***

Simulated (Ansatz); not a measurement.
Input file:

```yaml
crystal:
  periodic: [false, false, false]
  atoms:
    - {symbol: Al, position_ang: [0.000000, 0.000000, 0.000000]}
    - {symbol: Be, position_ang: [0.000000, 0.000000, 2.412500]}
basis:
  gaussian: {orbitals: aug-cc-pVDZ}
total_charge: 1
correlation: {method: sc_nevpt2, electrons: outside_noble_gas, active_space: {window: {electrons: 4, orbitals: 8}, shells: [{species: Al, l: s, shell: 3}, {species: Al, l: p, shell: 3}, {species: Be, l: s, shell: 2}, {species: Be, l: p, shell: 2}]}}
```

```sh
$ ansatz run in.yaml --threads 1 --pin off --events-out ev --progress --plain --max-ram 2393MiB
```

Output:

***

__ACTIVITY__:
Each line of the listing is to be printed again, unchanged.

__TASK OUTPUT__:
Simulated (Ansatz); not a measurement.
Input file:

```yaml
crystal:
  periodic: [false, false, false]
  atoms:
    - {symbol: Al, position_ang: [0.000000, 0.000000, 0.000000]}
    - {symbol: Be, position_ang: [0.000000, 0.000000, 2.412500]}
basis:
  gaussian: {orbitals: aug-cc-pVDZ}
total_charge: 1
correlation: {method: sc_nevpt2, electrons: outside_noble_gas, active_space: {window: {electrons: 4, orbitals: 8}, shells: [{species: Al, l: s, shell: 3}, {species: Al, l: p, shell: 3}, {species: Be, l: s, shell: 2}, {species: Be, l: p, shell: 2}]}}
```

```sh
$ ansatz run in.yaml --threads 1 --pin off --events-out ev --progress --plain --max-ram 2393MiB
```

Output:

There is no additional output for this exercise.